(TASK ITEM):
Begin at the line below that has "Molecule: C₄H₇Cl₂, net" and stop after the line that has "Task: Predict the". Please restate only those lines, word for word.

(EXCERPTED DATA begins)

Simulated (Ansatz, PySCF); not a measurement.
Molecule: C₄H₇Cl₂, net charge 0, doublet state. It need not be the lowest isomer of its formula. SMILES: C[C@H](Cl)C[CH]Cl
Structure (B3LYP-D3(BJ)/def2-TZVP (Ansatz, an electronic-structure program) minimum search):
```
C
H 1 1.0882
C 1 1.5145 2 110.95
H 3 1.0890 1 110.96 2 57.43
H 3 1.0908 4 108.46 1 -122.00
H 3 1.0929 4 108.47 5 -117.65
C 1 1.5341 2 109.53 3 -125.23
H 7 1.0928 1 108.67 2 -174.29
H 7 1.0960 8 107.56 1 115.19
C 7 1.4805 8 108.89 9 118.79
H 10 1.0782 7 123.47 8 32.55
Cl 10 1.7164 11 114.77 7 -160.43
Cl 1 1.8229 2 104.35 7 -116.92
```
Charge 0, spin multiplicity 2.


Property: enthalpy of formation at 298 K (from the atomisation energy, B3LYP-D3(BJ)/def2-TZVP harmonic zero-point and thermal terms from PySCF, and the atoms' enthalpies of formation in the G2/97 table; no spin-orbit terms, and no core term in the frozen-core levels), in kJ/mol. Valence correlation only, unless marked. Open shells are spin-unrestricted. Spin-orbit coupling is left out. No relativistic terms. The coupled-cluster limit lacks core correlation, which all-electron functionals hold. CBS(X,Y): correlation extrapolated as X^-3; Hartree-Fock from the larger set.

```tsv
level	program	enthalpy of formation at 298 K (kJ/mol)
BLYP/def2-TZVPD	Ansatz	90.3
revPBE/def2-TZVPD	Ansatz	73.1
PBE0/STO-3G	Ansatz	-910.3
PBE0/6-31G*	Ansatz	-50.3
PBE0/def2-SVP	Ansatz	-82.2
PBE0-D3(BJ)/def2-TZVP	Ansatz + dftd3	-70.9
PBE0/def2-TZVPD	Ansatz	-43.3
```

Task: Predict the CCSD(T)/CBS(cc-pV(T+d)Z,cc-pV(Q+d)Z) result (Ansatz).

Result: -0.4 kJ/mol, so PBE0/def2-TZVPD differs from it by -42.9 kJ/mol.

(EXCERPTED DATA ends)

(PROBLEM SOLUTION):
Molecule: C₄H₇Cl₂, net charge 0, doublet state. It need not be the lowest isomer of its formula. SMILES: C[C@H](Cl)C[CH]Cl
Structure (B3LYP-D3(BJ)/def2-TZVP (Ansatz, an electronic-structure program) minimum search):
```
C
H 1 1.0882
C 1 1.5145 2 110.95
H 3 1.0890 1 110.96 2 57.43
H 3 1.0908 4 108.46 1 -122.00
H 3 1.0929 4 108.47 5 -117.65
C 1 1.5341 2 109.53 3 -125.23
H 7 1.0928 1 108.67 2 -174.29
H 7 1.0960 8 107.56 1 115.19
C 7 1.4805 8 108.89 9 118.79
H 10 1.0782 7 123.47 8 32.55
Cl 10 1.7164 11 114.77 7 -160.43
Cl 1 1.8229 2 104.35 7 -116.92
```
Charge 0, spin multiplicity 2.


Property: enthalpy of formation at 298 K (from the atomisation energy, B3LYP-D3(BJ)/def2-TZVP harmonic zero-point and thermal terms from PySCF, and the atoms' enthalpies of formation in the G2/97 table; no spin-orbit terms, and no core term in the frozen-core levels), in kJ/mol. Valence correlation only, unless marked. Open shells are spin-unrestricted. Spin-orbit coupling is left out. No relativistic terms. The coupled-cluster limit lacks core correlation, which all-electron functionals hold. CBS(X,Y): correlation extrapolated as X^-3; Hartree-Fock from the larger set.

```tsv
level	program	enthalpy of formation at 298 K (kJ/mol)
BLYP/def2-TZVPD	Ansatz	90.3
revPBE/def2-TZVPD	Ansatz	73.1
PBE0/STO-3G	Ansatz	-910.3
PBE0/6-31G*	Ansatz	-50.3
PBE0/def2-SVP	Ansatz	-82.2
PBE0-D3(BJ)/def2-TZVP	Ansatz + dftd3	-70.9
PBE0/def2-TZVPD	Ansatz	-43.3
```

Task: Predict the CCSD(T)/CBS(cc-pV(T+d)Z,cc-pV(Q+d)Z) result (Ansatz).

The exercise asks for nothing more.